Work request - Reproduce exactly the lines below from the one containing "6 | 13.07 |" through the one containing "12 | 16.40 |", including both, and nothing else.

Data shown -
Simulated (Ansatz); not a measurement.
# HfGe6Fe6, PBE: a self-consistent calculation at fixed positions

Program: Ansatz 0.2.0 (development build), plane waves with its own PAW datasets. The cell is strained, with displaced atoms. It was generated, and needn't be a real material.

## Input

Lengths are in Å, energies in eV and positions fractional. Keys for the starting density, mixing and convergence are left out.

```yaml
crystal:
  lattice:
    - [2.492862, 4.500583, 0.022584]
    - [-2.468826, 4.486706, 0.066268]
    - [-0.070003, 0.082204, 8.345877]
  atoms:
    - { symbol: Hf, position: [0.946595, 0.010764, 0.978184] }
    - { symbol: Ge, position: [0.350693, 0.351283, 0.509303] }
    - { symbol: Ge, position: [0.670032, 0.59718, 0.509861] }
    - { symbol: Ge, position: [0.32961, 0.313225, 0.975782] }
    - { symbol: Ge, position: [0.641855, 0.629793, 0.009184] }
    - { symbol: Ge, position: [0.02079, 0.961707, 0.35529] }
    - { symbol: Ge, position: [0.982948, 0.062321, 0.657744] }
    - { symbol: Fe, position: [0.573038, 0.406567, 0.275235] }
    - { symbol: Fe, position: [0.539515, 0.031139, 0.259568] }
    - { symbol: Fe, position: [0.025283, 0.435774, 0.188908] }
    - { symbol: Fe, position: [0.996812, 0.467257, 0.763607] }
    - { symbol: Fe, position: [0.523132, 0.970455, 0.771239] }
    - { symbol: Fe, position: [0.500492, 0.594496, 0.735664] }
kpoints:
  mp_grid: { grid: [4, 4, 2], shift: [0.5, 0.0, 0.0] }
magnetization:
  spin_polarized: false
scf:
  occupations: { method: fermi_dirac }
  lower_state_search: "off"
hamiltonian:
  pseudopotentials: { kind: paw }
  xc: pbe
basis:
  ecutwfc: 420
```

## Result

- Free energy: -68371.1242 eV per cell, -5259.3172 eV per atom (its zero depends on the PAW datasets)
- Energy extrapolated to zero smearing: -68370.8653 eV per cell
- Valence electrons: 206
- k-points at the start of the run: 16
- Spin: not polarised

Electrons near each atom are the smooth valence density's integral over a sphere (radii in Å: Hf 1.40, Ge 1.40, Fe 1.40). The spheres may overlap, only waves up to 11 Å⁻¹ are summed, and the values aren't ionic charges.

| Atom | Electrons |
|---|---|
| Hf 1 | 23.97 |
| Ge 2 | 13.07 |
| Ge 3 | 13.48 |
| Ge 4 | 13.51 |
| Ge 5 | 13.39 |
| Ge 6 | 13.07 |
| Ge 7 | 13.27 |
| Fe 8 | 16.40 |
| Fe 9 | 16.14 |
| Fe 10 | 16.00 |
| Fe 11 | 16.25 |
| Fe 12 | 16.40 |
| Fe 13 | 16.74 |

Task response -
| Ge 6 | 13.07 |
| Ge 7 | 13.27 |
| Fe 8 | 16.40 |
| Fe 9 | 16.14 |
| Fe 10 | 16.00 |
| Fe 11 | 16.25 |
| Fe 12 | 16.40 |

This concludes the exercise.